*** Record set ***
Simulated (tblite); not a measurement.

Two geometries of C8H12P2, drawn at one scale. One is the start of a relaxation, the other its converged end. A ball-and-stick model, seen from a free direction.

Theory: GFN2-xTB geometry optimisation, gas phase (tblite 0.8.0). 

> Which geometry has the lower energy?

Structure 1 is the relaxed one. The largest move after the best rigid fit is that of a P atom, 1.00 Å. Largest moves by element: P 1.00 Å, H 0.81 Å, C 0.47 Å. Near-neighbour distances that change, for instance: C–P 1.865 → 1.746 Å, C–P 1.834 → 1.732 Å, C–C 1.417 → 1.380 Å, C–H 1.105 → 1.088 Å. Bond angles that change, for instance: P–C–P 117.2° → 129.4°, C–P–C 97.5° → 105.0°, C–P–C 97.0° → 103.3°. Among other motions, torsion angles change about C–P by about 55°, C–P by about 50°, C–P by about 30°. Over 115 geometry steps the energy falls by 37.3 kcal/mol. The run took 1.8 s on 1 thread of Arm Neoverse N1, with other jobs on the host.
*** End of Record set ***

- _Work task_: Restate the material above exactly, leaving nothing out.

- _Solution_:
Simulated (tblite); not a measurement.

Two geometries of C8H12P2, drawn at one scale. One is the start of a relaxation, the other its converged end. A ball-and-stick model, seen from a free direction.

Theory: GFN2-xTB geometry optimisation, gas phase (tblite 0.8.0). 

> Which geometry has the lower energy?

Structure 1 is the relaxed one. The largest move after the best rigid fit is that of a P atom, 1.00 Å. Largest moves by element: P 1.00 Å, H 0.81 Å, C 0.47 Å. Near-neighbour distances that change, for instance: C–P 1.865 → 1.746 Å, C–P 1.834 → 1.732 Å, C–C 1.417 → 1.380 Å, C–H 1.105 → 1.088 Å. Bond angles that change, for instance: P–C–P 117.2° → 129.4°, C–P–C 97.5° → 105.0°, C–P–C 97.0° → 103.3°. Among other motions, torsion angles change about C–P by about 55°, C–P by about 50°, C–P by about 30°. Over 115 geometry steps the energy falls by 37.3 kcal/mol. The run took 1.8 s on 1 thread of Arm Neoverse N1, with other jobs on the host.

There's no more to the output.